Starting with the first line below, reproduce each line exactly until you have included the one bearing "The cell was".

%%

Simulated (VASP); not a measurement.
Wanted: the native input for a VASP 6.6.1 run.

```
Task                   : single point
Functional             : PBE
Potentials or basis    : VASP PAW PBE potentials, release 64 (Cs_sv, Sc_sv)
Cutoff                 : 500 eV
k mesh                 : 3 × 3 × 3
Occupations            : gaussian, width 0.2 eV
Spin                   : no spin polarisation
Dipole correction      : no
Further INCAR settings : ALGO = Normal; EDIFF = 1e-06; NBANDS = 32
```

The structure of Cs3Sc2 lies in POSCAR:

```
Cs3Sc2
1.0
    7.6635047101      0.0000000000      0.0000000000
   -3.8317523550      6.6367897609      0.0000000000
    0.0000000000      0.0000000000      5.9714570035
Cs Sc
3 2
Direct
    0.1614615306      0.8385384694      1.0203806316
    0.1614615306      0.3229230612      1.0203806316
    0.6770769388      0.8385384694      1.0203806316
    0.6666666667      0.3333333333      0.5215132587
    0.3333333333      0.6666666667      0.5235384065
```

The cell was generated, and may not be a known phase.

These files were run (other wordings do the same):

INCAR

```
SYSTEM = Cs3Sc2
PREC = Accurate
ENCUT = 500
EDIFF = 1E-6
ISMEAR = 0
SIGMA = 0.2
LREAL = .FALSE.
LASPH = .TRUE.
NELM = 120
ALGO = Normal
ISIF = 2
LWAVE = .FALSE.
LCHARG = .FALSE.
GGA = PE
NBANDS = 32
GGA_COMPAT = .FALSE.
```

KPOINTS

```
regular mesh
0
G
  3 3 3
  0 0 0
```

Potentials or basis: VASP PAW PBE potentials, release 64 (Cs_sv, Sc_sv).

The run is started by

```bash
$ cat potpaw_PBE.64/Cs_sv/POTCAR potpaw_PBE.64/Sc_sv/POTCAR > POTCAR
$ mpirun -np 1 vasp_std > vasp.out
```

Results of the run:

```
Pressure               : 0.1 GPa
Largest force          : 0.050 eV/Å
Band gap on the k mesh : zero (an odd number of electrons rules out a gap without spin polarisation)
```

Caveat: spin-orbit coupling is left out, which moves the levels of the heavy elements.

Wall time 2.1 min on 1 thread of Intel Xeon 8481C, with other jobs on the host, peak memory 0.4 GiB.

%%

### Exercise result
Simulated (VASP); not a measurement.
Wanted: the native input for a VASP 6.6.1 run.

```
Task                   : single point
Functional             : PBE
Potentials or basis    : VASP PAW PBE potentials, release 64 (Cs_sv, Sc_sv)
Cutoff                 : 500 eV
k mesh                 : 3 × 3 × 3
Occupations            : gaussian, width 0.2 eV
Spin                   : no spin polarisation
Dipole correction      : no
Further INCAR settings : ALGO = Normal; EDIFF = 1e-06; NBANDS = 32
```

The structure of Cs3Sc2 lies in POSCAR:

```
Cs3Sc2
1.0
    7.6635047101      0.0000000000      0.0000000000
   -3.8317523550      6.6367897609      0.0000000000
    0.0000000000      0.0000000000      5.9714570035
Cs Sc
3 2
Direct
    0.1614615306      0.8385384694      1.0203806316
    0.1614615306      0.3229230612      1.0203806316
    0.6770769388      0.8385384694      1.0203806316
    0.6666666667      0.3333333333      0.5215132587
    0.3333333333      0.6666666667      0.5235384065
```

The cell was generated, and may not be a known phase.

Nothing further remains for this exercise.